ACTIVITY: Retype every record that appears below, unchanged.

BEGIN

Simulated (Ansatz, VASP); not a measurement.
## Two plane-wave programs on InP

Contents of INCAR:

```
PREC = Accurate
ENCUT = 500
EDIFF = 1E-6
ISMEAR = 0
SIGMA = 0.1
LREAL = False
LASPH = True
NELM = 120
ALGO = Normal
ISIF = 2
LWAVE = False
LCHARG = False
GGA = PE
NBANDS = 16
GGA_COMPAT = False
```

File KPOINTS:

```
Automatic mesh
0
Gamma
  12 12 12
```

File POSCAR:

END

TASK RESULT:
Simulated (Ansatz, VASP); not a measurement.
## Two plane-wave programs on InP

Contents of INCAR:

```
PREC = Accurate
ENCUT = 500
EDIFF = 1E-6
ISMEAR = 0
SIGMA = 0.1
LREAL = False
LASPH = True
NELM = 120
ALGO = Normal
ISIF = 2
LWAVE = False
LCHARG = False
GGA = PE
NBANDS = 16
GGA_COMPAT = False
```

File KPOINTS:

```
Automatic mesh
0
Gamma
  12 12 12
```

File POSCAR:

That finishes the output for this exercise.